[REQUIRED ACTION] All of the records are to be copied out exactly, with nothing left out.

[ENTRIES SUPPLIED]
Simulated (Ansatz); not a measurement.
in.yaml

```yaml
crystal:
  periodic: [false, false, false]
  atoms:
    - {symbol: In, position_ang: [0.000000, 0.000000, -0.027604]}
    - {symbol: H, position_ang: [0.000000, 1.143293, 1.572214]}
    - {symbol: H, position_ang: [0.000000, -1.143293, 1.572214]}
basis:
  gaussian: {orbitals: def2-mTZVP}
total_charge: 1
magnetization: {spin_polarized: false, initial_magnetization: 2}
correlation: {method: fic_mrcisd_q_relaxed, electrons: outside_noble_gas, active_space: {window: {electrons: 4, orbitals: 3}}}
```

[EXERCISE SOLUTION]
Simulated (Ansatz); not a measurement.
in.yaml

```yaml
crystal:
  periodic: [false, false, false]
  atoms:
    - {symbol: In, position_ang: [0.000000, 0.000000, -0.027604]}
    - {symbol: H, position_ang: [0.000000, 1.143293, 1.572214]}
    - {symbol: H, position_ang: [0.000000, -1.143293, 1.572214]}
basis:
  gaussian: {orbitals: def2-mTZVP}
total_charge: 1
magnetization: {spin_polarized: false, initial_magnetization: 2}
correlation: {method: fic_mrcisd_q_relaxed, electrons: outside_noble_gas, active_space: {window: {electrons: 4, orbitals: 3}}}
```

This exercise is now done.